Task item »
Quote verbatim the span of lines that begins the listing below and closes with the line containing "The runs below".

Dataset entries »
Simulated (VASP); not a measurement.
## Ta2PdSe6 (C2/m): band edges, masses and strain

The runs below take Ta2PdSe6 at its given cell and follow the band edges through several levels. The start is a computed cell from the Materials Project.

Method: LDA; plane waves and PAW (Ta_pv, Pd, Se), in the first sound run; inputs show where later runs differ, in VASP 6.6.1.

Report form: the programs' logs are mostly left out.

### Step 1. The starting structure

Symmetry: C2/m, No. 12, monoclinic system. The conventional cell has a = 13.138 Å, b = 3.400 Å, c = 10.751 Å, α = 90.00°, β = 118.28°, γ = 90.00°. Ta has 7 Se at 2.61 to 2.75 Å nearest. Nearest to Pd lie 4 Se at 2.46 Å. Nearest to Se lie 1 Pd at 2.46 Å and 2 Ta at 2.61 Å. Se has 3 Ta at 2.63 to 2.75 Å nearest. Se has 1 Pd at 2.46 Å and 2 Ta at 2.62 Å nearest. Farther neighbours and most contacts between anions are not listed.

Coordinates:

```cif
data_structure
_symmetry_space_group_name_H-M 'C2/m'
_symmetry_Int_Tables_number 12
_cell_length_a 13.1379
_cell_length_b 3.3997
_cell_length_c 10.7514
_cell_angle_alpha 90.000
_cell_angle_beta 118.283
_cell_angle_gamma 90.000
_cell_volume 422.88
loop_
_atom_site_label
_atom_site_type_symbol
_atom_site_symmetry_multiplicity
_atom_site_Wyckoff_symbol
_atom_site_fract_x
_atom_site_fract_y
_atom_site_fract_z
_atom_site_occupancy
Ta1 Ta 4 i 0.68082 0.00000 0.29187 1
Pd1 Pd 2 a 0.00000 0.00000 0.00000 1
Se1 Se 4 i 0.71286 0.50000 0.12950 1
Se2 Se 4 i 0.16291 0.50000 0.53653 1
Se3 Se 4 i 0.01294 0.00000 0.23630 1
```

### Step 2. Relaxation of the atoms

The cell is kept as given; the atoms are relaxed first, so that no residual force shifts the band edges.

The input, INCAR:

Task response »
Simulated (VASP); not a measurement.
## Ta2PdSe6 (C2/m): band edges, masses and strain

The runs below take Ta2PdSe6 at its given cell and follow the band edges through several levels. The start is a computed cell from the Materials Project.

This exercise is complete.